■ WORK ORDER
All entries that follow are to be printed exactly as written.

= Beginning of Section =

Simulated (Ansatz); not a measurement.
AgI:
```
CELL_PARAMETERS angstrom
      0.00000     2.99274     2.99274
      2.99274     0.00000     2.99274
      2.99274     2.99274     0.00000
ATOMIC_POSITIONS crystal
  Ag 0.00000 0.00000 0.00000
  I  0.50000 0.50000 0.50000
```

= End of Section =

■ YOUR SOLUTION
Simulated (Ansatz); not a measurement.
AgI:
```
CELL_PARAMETERS angstrom
      0.00000     2.99274     2.99274
      2.99274     0.00000     2.99274
      2.99274     2.99274     0.00000
ATOMIC_POSITIONS crystal
  Ag 0.00000 0.00000 0.00000
  I  0.50000 0.50000 0.50000
```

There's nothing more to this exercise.